Work task = The records below are to be quoted in full; please keep every word exact.

The data =
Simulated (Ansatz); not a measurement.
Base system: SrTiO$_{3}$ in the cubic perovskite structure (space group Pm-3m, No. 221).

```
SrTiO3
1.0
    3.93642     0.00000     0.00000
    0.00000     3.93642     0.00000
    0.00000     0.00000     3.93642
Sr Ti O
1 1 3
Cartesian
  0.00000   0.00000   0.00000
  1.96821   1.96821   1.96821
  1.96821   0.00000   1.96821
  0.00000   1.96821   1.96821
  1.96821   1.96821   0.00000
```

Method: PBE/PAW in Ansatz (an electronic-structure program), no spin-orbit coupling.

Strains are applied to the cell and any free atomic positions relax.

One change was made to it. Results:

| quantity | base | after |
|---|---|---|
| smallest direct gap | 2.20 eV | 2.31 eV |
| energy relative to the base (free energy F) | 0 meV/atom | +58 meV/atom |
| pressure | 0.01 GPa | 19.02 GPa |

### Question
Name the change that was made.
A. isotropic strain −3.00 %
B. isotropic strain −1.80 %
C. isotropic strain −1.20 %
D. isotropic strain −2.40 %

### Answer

Your response =
Simulated (Ansatz); not a measurement.
Base system: SrTiO$_{3}$ in the cubic perovskite structure (space group Pm-3m, No. 221).

```
SrTiO3
1.0
    3.93642     0.00000     0.00000
    0.00000     3.93642     0.00000
    0.00000     0.00000     3.93642
Sr Ti O
1 1 3
Cartesian
  0.00000   0.00000   0.00000
  1.96821   1.96821   1.96821
  1.96821   0.00000   1.96821
  0.00000   1.96821   1.96821
  1.96821   1.96821   0.00000
```

Method: PBE/PAW in Ansatz (an electronic-structure program), no spin-orbit coupling.

Strains are applied to the cell and any free atomic positions relax.

One change was made to it. Results:

| quantity | base | after |
|---|---|---|
| smallest direct gap | 2.20 eV | 2.31 eV |
| energy relative to the base (free energy F) | 0 meV/atom | +58 meV/atom |
| pressure | 0.01 GPa | 19.02 GPa |

### Question
Name the change that was made.
A. isotropic strain −3.00 %
B. isotropic strain −1.80 %
C. isotropic strain −1.20 %
D. isotropic strain −2.40 %

### Answer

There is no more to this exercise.